**Work item**: Starting at the top of the records, output every line through the one that contains "# Electron mobility", keeping each exactly as it appears.

**Provided information**:
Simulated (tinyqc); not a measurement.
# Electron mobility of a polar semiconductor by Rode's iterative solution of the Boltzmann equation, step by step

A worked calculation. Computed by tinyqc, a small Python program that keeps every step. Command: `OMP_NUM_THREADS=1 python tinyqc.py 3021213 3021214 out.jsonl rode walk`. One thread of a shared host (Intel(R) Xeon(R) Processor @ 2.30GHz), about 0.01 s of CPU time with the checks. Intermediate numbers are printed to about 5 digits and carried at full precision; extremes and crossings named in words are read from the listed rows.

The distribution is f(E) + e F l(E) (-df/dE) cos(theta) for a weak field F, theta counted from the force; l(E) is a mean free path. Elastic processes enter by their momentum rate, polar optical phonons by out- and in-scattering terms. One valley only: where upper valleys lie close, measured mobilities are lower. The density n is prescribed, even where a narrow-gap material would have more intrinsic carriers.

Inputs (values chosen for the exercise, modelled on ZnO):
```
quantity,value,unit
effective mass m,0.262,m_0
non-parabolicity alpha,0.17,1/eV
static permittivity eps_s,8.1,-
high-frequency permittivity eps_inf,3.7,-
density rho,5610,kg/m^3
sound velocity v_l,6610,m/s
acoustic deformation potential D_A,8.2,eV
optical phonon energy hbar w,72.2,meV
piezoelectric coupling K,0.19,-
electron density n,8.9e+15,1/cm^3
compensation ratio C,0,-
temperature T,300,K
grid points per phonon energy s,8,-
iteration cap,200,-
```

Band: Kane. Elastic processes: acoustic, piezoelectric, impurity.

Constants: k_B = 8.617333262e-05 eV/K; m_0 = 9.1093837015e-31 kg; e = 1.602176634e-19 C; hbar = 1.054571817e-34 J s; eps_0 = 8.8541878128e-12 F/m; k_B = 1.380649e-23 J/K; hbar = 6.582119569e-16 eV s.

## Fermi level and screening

**Answer box**:
Simulated (tinyqc); not a measurement.
# Electron mobility of a polar semiconductor by Rode's iterative solution of the Boltzmann equation, step by step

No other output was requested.